-=-=-=-=-
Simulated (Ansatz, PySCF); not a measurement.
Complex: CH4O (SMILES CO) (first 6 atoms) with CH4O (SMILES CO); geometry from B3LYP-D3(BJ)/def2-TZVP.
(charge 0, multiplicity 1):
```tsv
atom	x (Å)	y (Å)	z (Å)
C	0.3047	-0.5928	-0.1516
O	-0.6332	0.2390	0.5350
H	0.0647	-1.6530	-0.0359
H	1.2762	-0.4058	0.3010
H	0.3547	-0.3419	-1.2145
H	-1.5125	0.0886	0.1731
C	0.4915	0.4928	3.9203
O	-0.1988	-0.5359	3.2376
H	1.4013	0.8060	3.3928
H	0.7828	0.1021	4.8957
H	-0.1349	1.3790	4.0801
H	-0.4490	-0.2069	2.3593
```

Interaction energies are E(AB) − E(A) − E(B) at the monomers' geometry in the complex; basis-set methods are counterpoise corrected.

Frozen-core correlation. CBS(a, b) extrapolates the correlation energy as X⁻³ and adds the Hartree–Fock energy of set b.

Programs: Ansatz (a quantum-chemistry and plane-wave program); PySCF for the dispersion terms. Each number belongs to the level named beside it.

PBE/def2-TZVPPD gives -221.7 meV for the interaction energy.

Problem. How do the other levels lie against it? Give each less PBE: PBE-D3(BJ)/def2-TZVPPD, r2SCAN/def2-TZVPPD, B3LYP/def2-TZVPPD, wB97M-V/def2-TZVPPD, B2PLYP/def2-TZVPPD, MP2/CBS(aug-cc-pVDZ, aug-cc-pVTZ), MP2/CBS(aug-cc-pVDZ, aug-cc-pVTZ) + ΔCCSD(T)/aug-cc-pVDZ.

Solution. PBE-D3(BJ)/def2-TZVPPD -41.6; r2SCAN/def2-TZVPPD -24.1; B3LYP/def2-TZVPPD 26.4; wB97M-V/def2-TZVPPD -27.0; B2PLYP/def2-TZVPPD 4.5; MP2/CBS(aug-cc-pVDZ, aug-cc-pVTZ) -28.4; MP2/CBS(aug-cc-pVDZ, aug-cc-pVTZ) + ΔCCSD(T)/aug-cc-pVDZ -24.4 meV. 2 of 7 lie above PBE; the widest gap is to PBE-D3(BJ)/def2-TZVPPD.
-=-=-=-=-

# Brief
What you should output is every line of the records above, from the first through the line containing "PBE/def2-TZVPPD gives -221.7", unchanged.

# Reply
Simulated (Ansatz, PySCF); not a measurement.
Complex: CH4O (SMILES CO) (first 6 atoms) with CH4O (SMILES CO); geometry from B3LYP-D3(BJ)/def2-TZVP.
(charge 0, multiplicity 1):
```tsv
atom	x (Å)	y (Å)	z (Å)
C	0.3047	-0.5928	-0.1516
O	-0.6332	0.2390	0.5350
H	0.0647	-1.6530	-0.0359
H	1.2762	-0.4058	0.3010
H	0.3547	-0.3419	-1.2145
H	-1.5125	0.0886	0.1731
C	0.4915	0.4928	3.9203
O	-0.1988	-0.5359	3.2376
H	1.4013	0.8060	3.3928
H	0.7828	0.1021	4.8957
H	-0.1349	1.3790	4.0801
H	-0.4490	-0.2069	2.3593
```

Interaction energies are E(AB) − E(A) − E(B) at the monomers' geometry in the complex; basis-set methods are counterpoise corrected.

Frozen-core correlation. CBS(a, b) extrapolates the correlation energy as X⁻³ and adds the Hartree–Fock energy of set b.

Programs: Ansatz (a quantum-chemistry and plane-wave program); PySCF for the dispersion terms. Each number belongs to the level named beside it.

PBE/def2-TZVPPD gives -221.7 meV for the interaction energy.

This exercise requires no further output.